[DATA]
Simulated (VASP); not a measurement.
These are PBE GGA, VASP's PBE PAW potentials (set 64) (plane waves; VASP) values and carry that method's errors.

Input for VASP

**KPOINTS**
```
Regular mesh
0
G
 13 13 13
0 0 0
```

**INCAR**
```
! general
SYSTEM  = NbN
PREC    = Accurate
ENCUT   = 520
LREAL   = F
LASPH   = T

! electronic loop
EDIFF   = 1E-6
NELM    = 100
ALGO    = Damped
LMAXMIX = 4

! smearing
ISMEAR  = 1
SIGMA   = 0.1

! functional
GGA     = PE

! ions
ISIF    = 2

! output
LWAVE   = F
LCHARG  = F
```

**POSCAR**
[/DATA]

> WORK REQUEST:
Could you repeat every record above exactly as it is written?

> YOUR RESPONSE:
Simulated (VASP); not a measurement.
These are PBE GGA, VASP's PBE PAW potentials (set 64) (plane waves; VASP) values and carry that method's errors.

Input for VASP

**KPOINTS**
```
Regular mesh
0
G
 13 13 13
0 0 0
```

**INCAR**
```
! general
SYSTEM  = NbN
PREC    = Accurate
ENCUT   = 520
LREAL   = F
LASPH   = T

! electronic loop
EDIFF   = 1E-6
NELM    = 100
ALGO    = Damped
LMAXMIX = 4

! smearing
ISMEAR  = 1
SIGMA   = 0.1

! functional
GGA     = PE

! ions
ISIF    = 2

! output
LWAVE   = F
LCHARG  = F
```

**POSCAR**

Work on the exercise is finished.